Look below for the line holding "Method: r²SCAN (plane" and the line holding "Note: the volume". Repeat those two and everything between, exactly.

● STORED DATA
================================
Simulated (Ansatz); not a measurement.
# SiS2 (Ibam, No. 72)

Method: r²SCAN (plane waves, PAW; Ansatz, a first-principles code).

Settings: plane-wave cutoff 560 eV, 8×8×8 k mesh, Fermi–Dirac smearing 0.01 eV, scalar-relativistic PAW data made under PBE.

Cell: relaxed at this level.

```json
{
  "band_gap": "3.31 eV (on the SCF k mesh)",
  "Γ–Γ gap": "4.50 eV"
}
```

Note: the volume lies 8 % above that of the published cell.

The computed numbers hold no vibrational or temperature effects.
================================

● ANSWER SECTION
Method: r²SCAN (plane waves, PAW; Ansatz, a first-principles code).

Settings: plane-wave cutoff 560 eV, 8×8×8 k mesh, Fermi–Dirac smearing 0.01 eV, scalar-relativistic PAW data made under PBE.

Cell: relaxed at this level.

```json
{
  "band_gap": "3.31 eV (on the SCF k mesh)",
  "Γ–Γ gap": "4.50 eV"
}
```

Note: the volume lies 8 % above that of the published cell.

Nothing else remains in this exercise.